ACTION ITEM
Using the entries below, output each line exactly from the first through the one that contains "The cell is".

★ ★ ★ ★ ★

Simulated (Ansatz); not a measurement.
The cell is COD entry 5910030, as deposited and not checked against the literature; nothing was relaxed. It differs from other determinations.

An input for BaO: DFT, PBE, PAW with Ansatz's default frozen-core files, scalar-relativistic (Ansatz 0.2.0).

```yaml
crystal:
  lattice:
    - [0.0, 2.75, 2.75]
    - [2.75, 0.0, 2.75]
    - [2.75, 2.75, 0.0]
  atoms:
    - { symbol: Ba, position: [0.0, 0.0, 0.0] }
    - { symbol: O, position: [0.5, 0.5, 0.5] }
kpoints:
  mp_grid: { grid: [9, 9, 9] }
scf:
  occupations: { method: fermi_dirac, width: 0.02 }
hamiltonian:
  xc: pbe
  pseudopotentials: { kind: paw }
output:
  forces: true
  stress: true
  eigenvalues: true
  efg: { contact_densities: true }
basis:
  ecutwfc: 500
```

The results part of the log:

★ ★ ★ ★ ★

TASK SOLUTION
Simulated (Ansatz); not a measurement.
The cell is COD entry 5910030, as deposited and not checked against the literature; nothing was relaxed. It differs from other determinations.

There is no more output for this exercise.